-- Assigned task --
Produce an exact copy of the first line of the data below and each line after it, please, up to and including the one with "Space group of".

Data records below:

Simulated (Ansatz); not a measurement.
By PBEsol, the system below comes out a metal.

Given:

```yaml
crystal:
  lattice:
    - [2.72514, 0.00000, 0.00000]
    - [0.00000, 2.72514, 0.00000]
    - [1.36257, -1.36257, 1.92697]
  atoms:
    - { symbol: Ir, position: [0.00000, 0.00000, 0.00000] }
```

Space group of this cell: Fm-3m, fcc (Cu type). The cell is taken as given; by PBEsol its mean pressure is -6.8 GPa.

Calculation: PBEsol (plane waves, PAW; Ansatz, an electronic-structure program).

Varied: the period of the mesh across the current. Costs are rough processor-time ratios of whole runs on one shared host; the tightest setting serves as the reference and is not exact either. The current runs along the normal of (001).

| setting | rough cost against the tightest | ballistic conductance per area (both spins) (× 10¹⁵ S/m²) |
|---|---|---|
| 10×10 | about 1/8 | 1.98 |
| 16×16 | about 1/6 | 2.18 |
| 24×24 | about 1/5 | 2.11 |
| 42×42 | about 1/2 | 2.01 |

End of Data records.

-- Answer section --
Simulated (Ansatz); not a measurement.
By PBEsol, the system below comes out a metal.

Given:

```yaml
crystal:
  lattice:
    - [2.72514, 0.00000, 0.00000]
    - [0.00000, 2.72514, 0.00000]
    - [1.36257, -1.36257, 1.92697]
  atoms:
    - { symbol: Ir, position: [0.00000, 0.00000, 0.00000] }
```

Space group of this cell: Fm-3m, fcc (Cu type). The cell is taken as given; by PBEsol its mean pressure is -6.8 GPa.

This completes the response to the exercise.